=== Work order ===
What you produce should match the records exactly, line for line.

=== Material shown ===
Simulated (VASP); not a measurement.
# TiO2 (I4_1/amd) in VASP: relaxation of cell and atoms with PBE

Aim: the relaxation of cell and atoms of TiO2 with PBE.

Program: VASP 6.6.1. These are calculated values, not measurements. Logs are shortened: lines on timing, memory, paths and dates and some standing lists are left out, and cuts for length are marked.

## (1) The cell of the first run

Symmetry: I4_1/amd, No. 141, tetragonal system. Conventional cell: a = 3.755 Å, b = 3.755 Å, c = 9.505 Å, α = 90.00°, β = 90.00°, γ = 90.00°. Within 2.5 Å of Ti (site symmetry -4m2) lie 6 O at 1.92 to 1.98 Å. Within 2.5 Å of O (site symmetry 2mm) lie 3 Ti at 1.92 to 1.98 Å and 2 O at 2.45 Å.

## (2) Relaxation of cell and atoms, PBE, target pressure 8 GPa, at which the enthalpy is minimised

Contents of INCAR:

=== Problem solution ===
Simulated (VASP); not a measurement.
# TiO2 (I4_1/amd) in VASP: relaxation of cell and atoms with PBE

Aim: the relaxation of cell and atoms of TiO2 with PBE.

Program: VASP 6.6.1. These are calculated values, not measurements. Logs are shortened: lines on timing, memory, paths and dates and some standing lists are left out, and cuts for length are marked.

## (1) The cell of the first run

Symmetry: I4_1/amd, No. 141, tetragonal system. Conventional cell: a = 3.755 Å, b = 3.755 Å, c = 9.505 Å, α = 90.00°, β = 90.00°, γ = 90.00°. Within 2.5 Å of Ti (site symmetry -4m2) lie 6 O at 1.92 to 1.98 Å. Within 2.5 Å of O (site symmetry 2mm) lie 3 Ti at 1.92 to 1.98 Å and 2 O at 2.45 Å.

## (2) Relaxation of cell and atoms, PBE, target pressure 8 GPa, at which the enthalpy is minimised

Contents of INCAR:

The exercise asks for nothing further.